Extracted data:
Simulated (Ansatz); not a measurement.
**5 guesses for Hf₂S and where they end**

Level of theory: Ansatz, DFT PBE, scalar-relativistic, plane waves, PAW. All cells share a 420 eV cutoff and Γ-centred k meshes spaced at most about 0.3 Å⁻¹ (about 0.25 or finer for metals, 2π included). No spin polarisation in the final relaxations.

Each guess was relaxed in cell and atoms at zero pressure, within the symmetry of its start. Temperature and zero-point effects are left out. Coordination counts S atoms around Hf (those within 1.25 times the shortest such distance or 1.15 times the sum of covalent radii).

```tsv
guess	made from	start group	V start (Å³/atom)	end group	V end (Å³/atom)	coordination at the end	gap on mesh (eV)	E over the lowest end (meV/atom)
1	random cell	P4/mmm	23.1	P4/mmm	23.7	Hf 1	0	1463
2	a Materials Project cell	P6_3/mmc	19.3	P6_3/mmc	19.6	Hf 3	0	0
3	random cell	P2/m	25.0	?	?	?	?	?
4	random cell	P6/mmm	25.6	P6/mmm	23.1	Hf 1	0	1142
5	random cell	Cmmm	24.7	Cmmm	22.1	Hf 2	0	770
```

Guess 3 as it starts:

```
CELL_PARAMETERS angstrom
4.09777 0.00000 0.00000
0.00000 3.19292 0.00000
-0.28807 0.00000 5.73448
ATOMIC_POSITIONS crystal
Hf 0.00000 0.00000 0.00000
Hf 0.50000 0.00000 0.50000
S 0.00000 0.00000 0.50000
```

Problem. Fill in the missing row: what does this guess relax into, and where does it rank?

Exercise: Reproduce exactly, and only, the part of the listing above that begins at the line with "where they end**" and goes on through the line with "Level of theory: Ansatz, DFT".

Response area:
**5 guesses for Hf₂S and where they end**

Level of theory: Ansatz, DFT PBE, scalar-relativistic, plane waves, PAW. All cells share a 420 eV cutoff and Γ-centred k meshes spaced at most about 0.3 Å⁻¹ (about 0.25 or finer for metals, 2π included). No spin polarisation in the final relaxations.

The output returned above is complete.